- SUPPLIED DATA
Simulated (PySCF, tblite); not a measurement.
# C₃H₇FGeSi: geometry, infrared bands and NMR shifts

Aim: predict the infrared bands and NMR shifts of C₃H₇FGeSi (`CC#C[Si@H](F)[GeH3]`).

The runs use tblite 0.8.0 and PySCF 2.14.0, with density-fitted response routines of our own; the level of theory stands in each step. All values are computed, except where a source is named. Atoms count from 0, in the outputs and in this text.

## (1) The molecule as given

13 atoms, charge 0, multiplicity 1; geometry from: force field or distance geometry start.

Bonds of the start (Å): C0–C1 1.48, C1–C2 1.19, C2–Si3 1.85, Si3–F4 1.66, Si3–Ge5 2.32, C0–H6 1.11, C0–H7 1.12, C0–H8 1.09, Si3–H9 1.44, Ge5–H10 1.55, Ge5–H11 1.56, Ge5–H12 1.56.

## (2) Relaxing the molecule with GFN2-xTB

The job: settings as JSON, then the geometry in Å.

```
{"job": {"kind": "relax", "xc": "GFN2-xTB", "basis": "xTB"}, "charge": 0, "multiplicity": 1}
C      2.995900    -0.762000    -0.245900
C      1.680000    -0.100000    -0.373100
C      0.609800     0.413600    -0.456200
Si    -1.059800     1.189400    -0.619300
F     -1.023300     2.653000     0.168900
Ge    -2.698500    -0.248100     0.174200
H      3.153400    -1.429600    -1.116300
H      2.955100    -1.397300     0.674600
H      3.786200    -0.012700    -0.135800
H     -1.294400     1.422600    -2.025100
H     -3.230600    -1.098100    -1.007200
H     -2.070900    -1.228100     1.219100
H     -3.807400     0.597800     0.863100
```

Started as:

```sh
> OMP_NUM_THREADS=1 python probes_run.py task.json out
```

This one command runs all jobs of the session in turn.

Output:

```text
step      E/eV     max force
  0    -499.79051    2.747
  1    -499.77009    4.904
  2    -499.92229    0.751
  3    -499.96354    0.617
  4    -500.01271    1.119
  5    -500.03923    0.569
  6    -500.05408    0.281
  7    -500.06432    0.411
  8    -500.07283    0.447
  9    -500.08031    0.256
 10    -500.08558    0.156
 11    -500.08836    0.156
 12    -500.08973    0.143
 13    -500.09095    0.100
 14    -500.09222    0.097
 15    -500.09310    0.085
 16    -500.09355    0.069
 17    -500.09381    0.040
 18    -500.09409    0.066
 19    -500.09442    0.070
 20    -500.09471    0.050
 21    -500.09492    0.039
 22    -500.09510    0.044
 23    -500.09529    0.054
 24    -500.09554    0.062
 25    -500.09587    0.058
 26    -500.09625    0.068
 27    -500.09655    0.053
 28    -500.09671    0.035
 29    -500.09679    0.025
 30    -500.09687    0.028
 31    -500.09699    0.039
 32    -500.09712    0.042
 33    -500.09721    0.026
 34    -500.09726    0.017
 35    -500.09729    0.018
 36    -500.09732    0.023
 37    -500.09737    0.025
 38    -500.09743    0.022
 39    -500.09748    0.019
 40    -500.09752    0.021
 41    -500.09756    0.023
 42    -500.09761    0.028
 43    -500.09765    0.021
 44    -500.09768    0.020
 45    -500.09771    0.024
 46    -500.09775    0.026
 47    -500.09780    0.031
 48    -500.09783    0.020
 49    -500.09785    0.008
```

- WORK REQUEST
The response must consist solely of the lines from the first line of the entries through the line containing "Aim: predict the", repeated exactly.

- ANSWER BOX
Simulated (PySCF, tblite); not a measurement.
# C₃H₇FGeSi: geometry, infrared bands and NMR shifts

Aim: predict the infrared bands and NMR shifts of C₃H₇FGeSi (`CC#C[Si@H](F)[GeH3]`).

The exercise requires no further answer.